Records provided ->
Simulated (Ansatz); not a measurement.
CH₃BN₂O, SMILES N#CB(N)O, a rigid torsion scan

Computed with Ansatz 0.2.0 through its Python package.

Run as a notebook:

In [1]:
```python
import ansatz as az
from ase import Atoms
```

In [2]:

Requirement -> Reprint every entry exactly.

Answer area ->
Simulated (Ansatz); not a measurement.
CH₃BN₂O, SMILES N#CB(N)O, a rigid torsion scan

Computed with Ansatz 0.2.0 through its Python package.

Run as a notebook:

In [1]:
```python
import ansatz as az
from ase import Atoms
```

In [2]:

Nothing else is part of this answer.